• • • • • • •

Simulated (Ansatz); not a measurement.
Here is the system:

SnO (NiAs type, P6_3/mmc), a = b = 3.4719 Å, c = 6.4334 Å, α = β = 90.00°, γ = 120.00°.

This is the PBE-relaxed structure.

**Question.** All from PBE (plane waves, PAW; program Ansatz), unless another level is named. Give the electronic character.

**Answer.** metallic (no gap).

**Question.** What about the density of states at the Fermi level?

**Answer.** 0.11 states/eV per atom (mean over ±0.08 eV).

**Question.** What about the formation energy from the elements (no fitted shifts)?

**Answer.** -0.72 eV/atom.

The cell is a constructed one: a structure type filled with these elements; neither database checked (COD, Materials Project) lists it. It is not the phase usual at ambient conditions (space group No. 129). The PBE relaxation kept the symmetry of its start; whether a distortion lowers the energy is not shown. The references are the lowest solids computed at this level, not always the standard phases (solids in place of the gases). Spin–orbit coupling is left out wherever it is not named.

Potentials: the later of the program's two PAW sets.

• • • • • • •

Brief:
Exactly those lines that run from the start of the listing to the line containing "The cell is" should be output, and no others.

Written solution:
Simulated (Ansatz); not a measurement.
Here is the system:

SnO (NiAs type, P6_3/mmc), a = b = 3.4719 Å, c = 6.4334 Å, α = β = 90.00°, γ = 120.00°.

This is the PBE-relaxed structure.

**Question.** All from PBE (plane waves, PAW; program Ansatz), unless another level is named. Give the electronic character.

**Answer.** metallic (no gap).

**Question.** What about the density of states at the Fermi level?

**Answer.** 0.11 states/eV per atom (mean over ±0.08 eV).

**Question.** What about the formation energy from the elements (no fitted shifts)?

**Answer.** -0.72 eV/atom.

The cell is a constructed one: a structure type filled with these elements; neither database checked (COD, Materials Project) lists it. It is not the phase usual at ambient conditions (space group No. 129). The PBE relaxation kept the symmetry of its start; whether a distortion lowers the energy is not shown. The references are the lowest solids computed at this level, not always the standard phases (solids in place of the gases). Spin–orbit coupling is left out wherever it is not named.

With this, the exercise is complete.